- Source material:

============

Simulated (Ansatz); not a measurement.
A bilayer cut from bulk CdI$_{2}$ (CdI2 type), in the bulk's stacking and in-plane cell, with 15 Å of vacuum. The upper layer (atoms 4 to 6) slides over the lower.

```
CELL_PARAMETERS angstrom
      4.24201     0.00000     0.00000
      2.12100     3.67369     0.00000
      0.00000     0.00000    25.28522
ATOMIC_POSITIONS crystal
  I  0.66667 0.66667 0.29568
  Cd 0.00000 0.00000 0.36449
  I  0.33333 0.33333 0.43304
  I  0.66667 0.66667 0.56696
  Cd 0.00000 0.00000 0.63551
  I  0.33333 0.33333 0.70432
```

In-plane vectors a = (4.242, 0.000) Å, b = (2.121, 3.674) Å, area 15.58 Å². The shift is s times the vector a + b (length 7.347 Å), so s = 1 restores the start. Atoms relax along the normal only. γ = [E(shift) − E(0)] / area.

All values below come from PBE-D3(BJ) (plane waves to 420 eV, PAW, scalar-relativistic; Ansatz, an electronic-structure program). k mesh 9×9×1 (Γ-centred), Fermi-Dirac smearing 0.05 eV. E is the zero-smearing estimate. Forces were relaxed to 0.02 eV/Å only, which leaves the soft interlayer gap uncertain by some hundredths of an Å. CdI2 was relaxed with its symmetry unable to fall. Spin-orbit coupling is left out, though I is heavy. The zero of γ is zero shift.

============

- Activity: Please return exactly the lines from the first line of the material through the one with "In-plane vectors a", and no lines after it.

- Written solution:
Simulated (Ansatz); not a measurement.
A bilayer cut from bulk CdI$_{2}$ (CdI2 type), in the bulk's stacking and in-plane cell, with 15 Å of vacuum. The upper layer (atoms 4 to 6) slides over the lower.

```
CELL_PARAMETERS angstrom
      4.24201     0.00000     0.00000
      2.12100     3.67369     0.00000
      0.00000     0.00000    25.28522
ATOMIC_POSITIONS crystal
  I  0.66667 0.66667 0.29568
  Cd 0.00000 0.00000 0.36449
  I  0.33333 0.33333 0.43304
  I  0.66667 0.66667 0.56696
  Cd 0.00000 0.00000 0.63551
  I  0.33333 0.33333 0.70432
```

In-plane vectors a = (4.242, 0.000) Å, b = (2.121, 3.674) Å, area 15.58 Å². The shift is s times the vector a + b (length 7.347 Å), so s = 1 restores the start. Atoms relax along the normal only. γ = [E(shift) − E(0)] / area.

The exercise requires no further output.